(Exercise data)

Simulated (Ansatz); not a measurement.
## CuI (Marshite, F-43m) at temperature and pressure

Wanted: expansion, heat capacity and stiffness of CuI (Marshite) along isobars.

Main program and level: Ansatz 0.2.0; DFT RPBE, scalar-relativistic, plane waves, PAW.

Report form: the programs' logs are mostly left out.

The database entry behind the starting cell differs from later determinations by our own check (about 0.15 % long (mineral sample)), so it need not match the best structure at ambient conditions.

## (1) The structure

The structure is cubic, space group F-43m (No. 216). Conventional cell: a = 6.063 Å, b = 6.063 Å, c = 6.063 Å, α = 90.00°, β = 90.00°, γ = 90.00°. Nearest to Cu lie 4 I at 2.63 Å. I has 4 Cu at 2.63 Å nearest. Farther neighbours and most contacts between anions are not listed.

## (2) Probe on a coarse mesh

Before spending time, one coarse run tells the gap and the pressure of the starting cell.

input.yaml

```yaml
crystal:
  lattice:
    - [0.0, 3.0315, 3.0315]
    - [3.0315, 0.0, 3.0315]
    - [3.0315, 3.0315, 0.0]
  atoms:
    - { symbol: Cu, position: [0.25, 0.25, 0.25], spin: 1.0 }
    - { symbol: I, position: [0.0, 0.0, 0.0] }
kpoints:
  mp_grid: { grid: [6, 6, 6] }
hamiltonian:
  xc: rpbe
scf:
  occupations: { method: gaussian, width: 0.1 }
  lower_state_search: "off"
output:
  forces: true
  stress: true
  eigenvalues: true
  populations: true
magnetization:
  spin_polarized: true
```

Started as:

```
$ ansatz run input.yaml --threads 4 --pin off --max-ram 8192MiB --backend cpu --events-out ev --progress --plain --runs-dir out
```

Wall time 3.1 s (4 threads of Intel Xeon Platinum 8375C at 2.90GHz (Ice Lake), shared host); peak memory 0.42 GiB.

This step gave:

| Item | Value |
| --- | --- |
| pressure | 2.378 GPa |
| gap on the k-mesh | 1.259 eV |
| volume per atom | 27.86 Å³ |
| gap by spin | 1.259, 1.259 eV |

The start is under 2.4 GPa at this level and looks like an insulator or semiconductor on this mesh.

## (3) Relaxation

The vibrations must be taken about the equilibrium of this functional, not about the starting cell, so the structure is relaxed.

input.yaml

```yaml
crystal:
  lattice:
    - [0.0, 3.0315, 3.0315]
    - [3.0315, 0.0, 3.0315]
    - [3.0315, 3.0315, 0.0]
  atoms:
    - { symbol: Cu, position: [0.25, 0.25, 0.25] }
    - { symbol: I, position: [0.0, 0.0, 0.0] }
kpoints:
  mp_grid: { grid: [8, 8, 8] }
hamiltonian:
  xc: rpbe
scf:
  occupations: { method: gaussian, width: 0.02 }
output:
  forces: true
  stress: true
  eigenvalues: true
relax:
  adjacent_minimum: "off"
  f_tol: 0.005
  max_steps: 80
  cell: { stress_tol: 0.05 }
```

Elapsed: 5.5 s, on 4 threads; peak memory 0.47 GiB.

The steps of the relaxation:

(End Exercise data)

(Work order)
Print, without alteration, only the lines above between the one holding "Report form: the" and the one holding "## (3) Relaxation", inclusive.

(Task output)
Report form: the programs' logs are mostly left out.

The database entry behind the starting cell differs from later determinations by our own check (about 0.15 % long (mineral sample)), so it need not match the best structure at ambient conditions.

## (1) The structure

The structure is cubic, space group F-43m (No. 216). Conventional cell: a = 6.063 Å, b = 6.063 Å, c = 6.063 Å, α = 90.00°, β = 90.00°, γ = 90.00°. Nearest to Cu lie 4 I at 2.63 Å. I has 4 Cu at 2.63 Å nearest. Farther neighbours and most contacts between anions are not listed.

## (2) Probe on a coarse mesh

Before spending time, one coarse run tells the gap and the pressure of the starting cell.

input.yaml

```yaml
crystal:
  lattice:
    - [0.0, 3.0315, 3.0315]
    - [3.0315, 0.0, 3.0315]
    - [3.0315, 3.0315, 0.0]
  atoms:
    - { symbol: Cu, position: [0.25, 0.25, 0.25], spin: 1.0 }
    - { symbol: I, position: [0.0, 0.0, 0.0] }
kpoints:
  mp_grid: { grid: [6, 6, 6] }
hamiltonian:
  xc: rpbe
scf:
  occupations: { method: gaussian, width: 0.1 }
  lower_state_search: "off"
output:
  forces: true
  stress: true
  eigenvalues: true
  populations: true
magnetization:
  spin_polarized: true
```

Started as:

```
$ ansatz run input.yaml --threads 4 --pin off --max-ram 8192MiB --backend cpu --events-out ev --progress --plain --runs-dir out
```

Wall time 3.1 s (4 threads of Intel Xeon Platinum 8375C at 2.90GHz (Ice Lake), shared host); peak memory 0.42 GiB.

This step gave:

| Item | Value |
| --- | --- |
| pressure | 2.378 GPa |
| gap on the k-mesh | 1.259 eV |
| volume per atom | 27.86 Å³ |
| gap by spin | 1.259, 1.259 eV |

The start is under 2.4 GPa at this level and looks like an insulator or semiconductor on this mesh.

## (3) Relaxation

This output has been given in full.